## Recorded data
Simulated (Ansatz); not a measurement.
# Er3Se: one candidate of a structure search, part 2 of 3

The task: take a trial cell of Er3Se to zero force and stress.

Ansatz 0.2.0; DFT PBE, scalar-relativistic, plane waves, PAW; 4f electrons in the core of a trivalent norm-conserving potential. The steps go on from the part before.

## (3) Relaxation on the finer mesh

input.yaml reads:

## Assignment
The output should be a character-exact copy of all entries.

## Answer box
Simulated (Ansatz); not a measurement.
# Er3Se: one candidate of a structure search, part 2 of 3

The task: take a trial cell of Er3Se to zero force and stress.

Ansatz 0.2.0; DFT PBE, scalar-relativistic, plane waves, PAW; 4f electrons in the core of a trivalent norm-conserving potential. The steps go on from the part before.

## (3) Relaxation on the finer mesh

input.yaml reads:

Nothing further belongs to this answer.